--------

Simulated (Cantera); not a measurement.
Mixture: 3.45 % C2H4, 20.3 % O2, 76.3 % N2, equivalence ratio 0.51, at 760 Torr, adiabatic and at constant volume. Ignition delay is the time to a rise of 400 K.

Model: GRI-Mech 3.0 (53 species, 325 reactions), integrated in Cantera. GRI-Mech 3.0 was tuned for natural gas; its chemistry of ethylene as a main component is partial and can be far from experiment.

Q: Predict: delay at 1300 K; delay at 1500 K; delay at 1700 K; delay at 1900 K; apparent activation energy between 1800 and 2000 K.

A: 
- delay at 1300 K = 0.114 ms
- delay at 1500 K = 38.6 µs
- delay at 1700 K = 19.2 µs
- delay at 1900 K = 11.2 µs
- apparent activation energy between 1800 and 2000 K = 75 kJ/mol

--------

ASSIGNED TASK:
Among the lines above, repeat exactly those from the line with "- delay at 1300 K = 0.114 ms" to the line with "- delay at 1900 K = 11.2 µs", counting both ends.

EXERCISE OUTPUT:
- delay at 1300 K = 0.114 ms
- delay at 1500 K = 38.6 µs
- delay at 1700 K = 19.2 µs
- delay at 1900 K = 11.2 µs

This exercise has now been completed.